- [ACTIVITY]
Working line by line, output the entries below exactly as they appear.

------------------------------
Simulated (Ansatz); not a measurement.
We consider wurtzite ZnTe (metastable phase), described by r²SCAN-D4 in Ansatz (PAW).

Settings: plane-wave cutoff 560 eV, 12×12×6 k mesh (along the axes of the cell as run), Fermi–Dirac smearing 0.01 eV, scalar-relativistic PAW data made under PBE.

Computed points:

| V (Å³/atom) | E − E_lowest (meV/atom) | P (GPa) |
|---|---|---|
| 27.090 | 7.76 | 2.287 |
------------------------------

- [WRITTEN REPLY]
Simulated (Ansatz); not a measurement.
We consider wurtzite ZnTe (metastable phase), described by r²SCAN-D4 in Ansatz (PAW).

Settings: plane-wave cutoff 560 eV, 12×12×6 k mesh (along the axes of the cell as run), Fermi–Dirac smearing 0.01 eV, scalar-relativistic PAW data made under PBE.

Computed points:

| V (Å³/atom) | E − E_lowest (meV/atom) | P (GPa) |
|---|---|---|
| 27.090 | 7.76 | 2.287 |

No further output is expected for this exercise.